REQUIREMENT: Exactly as given, reproduce the records in full.

=== Section Start ===

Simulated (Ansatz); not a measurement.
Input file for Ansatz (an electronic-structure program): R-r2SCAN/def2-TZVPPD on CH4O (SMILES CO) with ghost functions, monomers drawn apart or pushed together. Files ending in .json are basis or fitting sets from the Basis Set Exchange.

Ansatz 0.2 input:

=== Section End ===

TASK SOLUTION:
Simulated (Ansatz); not a measurement.
Input file for Ansatz (an electronic-structure program): R-r2SCAN/def2-TZVPPD on CH4O (SMILES CO) with ghost functions, monomers drawn apart or pushed together. Files ending in .json are basis or fitting sets from the Basis Set Exchange.

Ansatz 0.2 input:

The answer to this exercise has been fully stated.